> Exercise
Nothing may be added, dropped, or altered; restate the listing word for word.

> The data
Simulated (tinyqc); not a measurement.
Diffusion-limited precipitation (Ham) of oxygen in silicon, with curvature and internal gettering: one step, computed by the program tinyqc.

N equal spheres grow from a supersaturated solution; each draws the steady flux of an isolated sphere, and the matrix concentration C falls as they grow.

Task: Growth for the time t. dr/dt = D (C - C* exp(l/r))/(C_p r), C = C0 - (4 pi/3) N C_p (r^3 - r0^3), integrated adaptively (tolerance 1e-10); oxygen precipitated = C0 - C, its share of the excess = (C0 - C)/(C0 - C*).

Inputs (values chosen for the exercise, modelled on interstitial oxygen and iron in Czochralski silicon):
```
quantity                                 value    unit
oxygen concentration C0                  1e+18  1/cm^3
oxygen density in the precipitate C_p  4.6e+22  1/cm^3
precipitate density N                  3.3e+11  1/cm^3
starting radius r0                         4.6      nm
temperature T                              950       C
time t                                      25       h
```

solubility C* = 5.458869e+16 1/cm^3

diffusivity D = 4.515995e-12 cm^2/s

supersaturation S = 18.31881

> Expected answer
Simulated (tinyqc); not a measurement.
Diffusion-limited precipitation (Ham) of oxygen in silicon, with curvature and internal gettering: one step, computed by the program tinyqc.

N equal spheres grow from a supersaturated solution; each draws the steady flux of an isolated sphere, and the matrix concentration C falls as they grow.

Task: Growth for the time t. dr/dt = D (C - C* exp(l/r))/(C_p r), C = C0 - (4 pi/3) N C_p (r^3 - r0^3), integrated adaptively (tolerance 1e-10); oxygen precipitated = C0 - C, its share of the excess = (C0 - C)/(C0 - C*).

Inputs (values chosen for the exercise, modelled on interstitial oxygen and iron in Czochralski silicon):
```
quantity                                 value    unit
oxygen concentration C0                  1e+18  1/cm^3
oxygen density in the precipitate C_p  4.6e+22  1/cm^3
precipitate density N                  3.3e+11  1/cm^3
starting radius r0                         4.6      nm
temperature T                              950       C
time t                                      25       h
```

solubility C* = 5.458869e+16 1/cm^3

diffusivity D = 4.515995e-12 cm^2/s

supersaturation S = 18.31881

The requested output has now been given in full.